▶ _Data listing_
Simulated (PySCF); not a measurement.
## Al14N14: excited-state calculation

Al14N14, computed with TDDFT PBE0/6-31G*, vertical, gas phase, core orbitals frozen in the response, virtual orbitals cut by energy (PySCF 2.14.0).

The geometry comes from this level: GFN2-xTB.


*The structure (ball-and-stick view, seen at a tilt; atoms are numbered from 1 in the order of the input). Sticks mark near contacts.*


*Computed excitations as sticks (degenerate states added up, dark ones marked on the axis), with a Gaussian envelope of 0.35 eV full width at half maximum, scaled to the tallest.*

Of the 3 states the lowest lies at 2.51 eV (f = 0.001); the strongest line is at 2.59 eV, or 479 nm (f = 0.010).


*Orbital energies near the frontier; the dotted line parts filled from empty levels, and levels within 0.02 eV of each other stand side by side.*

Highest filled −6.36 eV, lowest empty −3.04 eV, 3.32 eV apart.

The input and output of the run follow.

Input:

▶ _Brief_
Look above for the line with "mark near contacts.*" and the line with "The input and output of the run follow.". Retype those two lines and every line between them exactly, adding nothing.

▶ _Task response_
*The structure (ball-and-stick view, seen at a tilt; atoms are numbered from 1 in the order of the input). Sticks mark near contacts.*


*Computed excitations as sticks (degenerate states added up, dark ones marked on the axis), with a Gaussian envelope of 0.35 eV full width at half maximum, scaled to the tallest.*

Of the 3 states the lowest lies at 2.51 eV (f = 0.001); the strongest line is at 2.59 eV, or 479 nm (f = 0.010).


*Orbital energies near the frontier; the dotted line parts filled from empty levels, and levels within 0.02 eV of each other stand side by side.*

Highest filled −6.36 eV, lowest empty −3.04 eV, 3.32 eV apart.

The input and output of the run follow.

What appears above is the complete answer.